REQUIRED ACTION — Could you set down exactly the lines in the records below between the line holding "The questions are" and the line holding "C7 (−0.62 e).", inclusive?

RECORDS SUPPLIED —
● ● ● ●
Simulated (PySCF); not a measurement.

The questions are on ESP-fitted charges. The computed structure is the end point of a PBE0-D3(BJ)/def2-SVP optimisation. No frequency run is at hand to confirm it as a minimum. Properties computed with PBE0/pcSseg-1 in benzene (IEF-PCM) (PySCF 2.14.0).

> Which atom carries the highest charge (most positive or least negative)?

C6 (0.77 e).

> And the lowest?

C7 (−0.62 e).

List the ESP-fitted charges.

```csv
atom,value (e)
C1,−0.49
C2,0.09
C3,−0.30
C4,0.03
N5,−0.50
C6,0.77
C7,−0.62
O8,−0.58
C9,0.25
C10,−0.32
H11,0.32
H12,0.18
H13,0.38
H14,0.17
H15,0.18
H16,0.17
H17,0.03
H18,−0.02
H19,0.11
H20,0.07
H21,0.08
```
● ● ● ●

TASK OUTPUT —
The questions are on ESP-fitted charges. The computed structure is the end point of a PBE0-D3(BJ)/def2-SVP optimisation. No frequency run is at hand to confirm it as a minimum. Properties computed with PBE0/pcSseg-1 in benzene (IEF-PCM) (PySCF 2.14.0).

> Which atom carries the highest charge (most positive or least negative)?

C6 (0.77 e).

> And the lowest?

C7 (−0.62 e).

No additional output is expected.